== MATERIAL SHOWN ==
-----

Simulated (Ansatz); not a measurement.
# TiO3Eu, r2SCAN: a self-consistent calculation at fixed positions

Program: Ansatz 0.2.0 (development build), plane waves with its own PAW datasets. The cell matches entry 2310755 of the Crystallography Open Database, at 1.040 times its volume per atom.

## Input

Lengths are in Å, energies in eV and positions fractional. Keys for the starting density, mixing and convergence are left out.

-----

== EXERCISE ==
Nothing in the records should change when you repeat them all.

== WRITTEN RESPONSE ==
Simulated (Ansatz); not a measurement.
# TiO3Eu, r2SCAN: a self-consistent calculation at fixed positions

Program: Ansatz 0.2.0 (development build), plane waves with its own PAW datasets. The cell matches entry 2310755 of the Crystallography Open Database, at 1.040 times its volume per atom.

## Input

Lengths are in Å, energies in eV and positions fractional. Keys for the starting density, mixing and convergence are left out.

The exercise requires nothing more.